● Information shown:
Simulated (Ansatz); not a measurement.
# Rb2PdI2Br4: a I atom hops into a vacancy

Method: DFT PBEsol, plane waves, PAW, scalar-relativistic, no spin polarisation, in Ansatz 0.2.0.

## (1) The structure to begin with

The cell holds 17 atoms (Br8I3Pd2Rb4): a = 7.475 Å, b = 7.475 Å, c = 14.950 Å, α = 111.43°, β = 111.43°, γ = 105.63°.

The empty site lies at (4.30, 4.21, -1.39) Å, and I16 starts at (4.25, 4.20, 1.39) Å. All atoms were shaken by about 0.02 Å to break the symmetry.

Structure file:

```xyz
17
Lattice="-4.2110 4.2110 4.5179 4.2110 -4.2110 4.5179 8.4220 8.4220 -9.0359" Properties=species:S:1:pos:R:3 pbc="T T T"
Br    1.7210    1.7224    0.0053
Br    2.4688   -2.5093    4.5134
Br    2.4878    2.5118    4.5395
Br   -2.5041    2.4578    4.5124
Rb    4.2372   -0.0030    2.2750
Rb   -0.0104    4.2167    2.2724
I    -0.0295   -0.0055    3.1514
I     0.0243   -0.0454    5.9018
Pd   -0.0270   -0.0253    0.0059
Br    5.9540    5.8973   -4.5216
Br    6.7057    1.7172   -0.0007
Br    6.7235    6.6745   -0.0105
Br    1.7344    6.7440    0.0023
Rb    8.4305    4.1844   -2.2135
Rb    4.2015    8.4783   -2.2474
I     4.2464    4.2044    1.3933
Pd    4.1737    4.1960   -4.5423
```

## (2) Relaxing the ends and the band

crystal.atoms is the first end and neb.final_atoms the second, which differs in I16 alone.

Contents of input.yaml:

● Action item: An exact repetition of the material above is required, from its first line through the line holding "The cell holds", with nothing added.

● Response box:
Simulated (Ansatz); not a measurement.
# Rb2PdI2Br4: a I atom hops into a vacancy

Method: DFT PBEsol, plane waves, PAW, scalar-relativistic, no spin polarisation, in Ansatz 0.2.0.

## (1) The structure to begin with

The cell holds 17 atoms (Br8I3Pd2Rb4): a = 7.475 Å, b = 7.475 Å, c = 14.950 Å, α = 111.43°, β = 111.43°, γ = 105.63°.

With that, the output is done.